((

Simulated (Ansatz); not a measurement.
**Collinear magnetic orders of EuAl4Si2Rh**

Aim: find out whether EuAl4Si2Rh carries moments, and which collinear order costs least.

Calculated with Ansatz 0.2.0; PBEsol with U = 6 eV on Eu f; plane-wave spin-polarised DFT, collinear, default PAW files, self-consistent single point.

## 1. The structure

))

Work request = Give back the material above in full, exactly as it reads.

Written response =
Simulated (Ansatz); not a measurement.
**Collinear magnetic orders of EuAl4Si2Rh**

Aim: find out whether EuAl4Si2Rh carries moments, and which collinear order costs least.

Calculated with Ansatz 0.2.0; PBEsol with U = 6 eV on Eu f; plane-wave spin-polarised DFT, collinear, default PAW files, self-consistent single point.

## 1. The structure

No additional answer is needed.